■ **Dataset entries**:
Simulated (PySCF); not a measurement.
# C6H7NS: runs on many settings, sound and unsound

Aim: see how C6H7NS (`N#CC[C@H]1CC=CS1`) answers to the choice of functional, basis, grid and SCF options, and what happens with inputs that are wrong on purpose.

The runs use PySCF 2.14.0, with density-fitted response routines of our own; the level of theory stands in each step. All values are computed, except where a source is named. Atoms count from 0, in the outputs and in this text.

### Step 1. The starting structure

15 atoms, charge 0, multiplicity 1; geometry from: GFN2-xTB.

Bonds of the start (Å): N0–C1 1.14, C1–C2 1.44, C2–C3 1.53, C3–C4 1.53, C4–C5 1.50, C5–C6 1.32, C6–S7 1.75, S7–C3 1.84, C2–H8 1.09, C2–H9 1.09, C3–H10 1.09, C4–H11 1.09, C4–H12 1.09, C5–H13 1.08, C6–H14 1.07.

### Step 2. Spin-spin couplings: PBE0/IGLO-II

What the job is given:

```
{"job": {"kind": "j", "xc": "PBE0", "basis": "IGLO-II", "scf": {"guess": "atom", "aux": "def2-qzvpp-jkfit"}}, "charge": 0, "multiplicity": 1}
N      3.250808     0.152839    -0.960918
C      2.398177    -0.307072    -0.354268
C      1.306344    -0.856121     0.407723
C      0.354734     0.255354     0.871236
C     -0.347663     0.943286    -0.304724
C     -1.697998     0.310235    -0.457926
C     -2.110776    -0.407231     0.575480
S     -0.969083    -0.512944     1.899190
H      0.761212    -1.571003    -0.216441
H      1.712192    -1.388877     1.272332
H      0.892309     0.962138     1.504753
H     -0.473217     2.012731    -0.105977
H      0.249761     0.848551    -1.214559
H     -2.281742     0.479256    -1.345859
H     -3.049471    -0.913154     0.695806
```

■ **Work request**:
Reproduce the listing shown above in its entirety, exactly.

■ **Answer box**:
Simulated (PySCF); not a measurement.
# C6H7NS: runs on many settings, sound and unsound

Aim: see how C6H7NS (`N#CC[C@H]1CC=CS1`) answers to the choice of functional, basis, grid and SCF options, and what happens with inputs that are wrong on purpose.

The runs use PySCF 2.14.0, with density-fitted response routines of our own; the level of theory stands in each step. All values are computed, except where a source is named. Atoms count from 0, in the outputs and in this text.

### Step 1. The starting structure

15 atoms, charge 0, multiplicity 1; geometry from: GFN2-xTB.

Bonds of the start (Å): N0–C1 1.14, C1–C2 1.44, C2–C3 1.53, C3–C4 1.53, C4–C5 1.50, C5–C6 1.32, C6–S7 1.75, S7–C3 1.84, C2–H8 1.09, C2–H9 1.09, C3–H10 1.09, C4–H11 1.09, C4–H12 1.09, C5–H13 1.08, C6–H14 1.07.

### Step 2. Spin-spin couplings: PBE0/IGLO-II

What the job is given:

```
{"job": {"kind": "j", "xc": "PBE0", "basis": "IGLO-II", "scf": {"guess": "atom", "aux": "def2-qzvpp-jkfit"}}, "charge": 0, "multiplicity": 1}
N      3.250808     0.152839    -0.960918
C      2.398177    -0.307072    -0.354268
C      1.306344    -0.856121     0.407723
C      0.354734     0.255354     0.871236
C     -0.347663     0.943286    -0.304724
C     -1.697998     0.310235    -0.457926
C     -2.110776    -0.407231     0.575480
S     -0.969083    -0.512944     1.899190
H      0.761212    -1.571003    -0.216441
H      1.712192    -1.388877     1.272332
H      0.892309     0.962138     1.504753
H     -0.473217     2.012731    -0.105977
H      0.249761     0.848551    -1.214559
H     -2.281742     0.479256    -1.345859
H     -3.049471    -0.913154     0.695806
```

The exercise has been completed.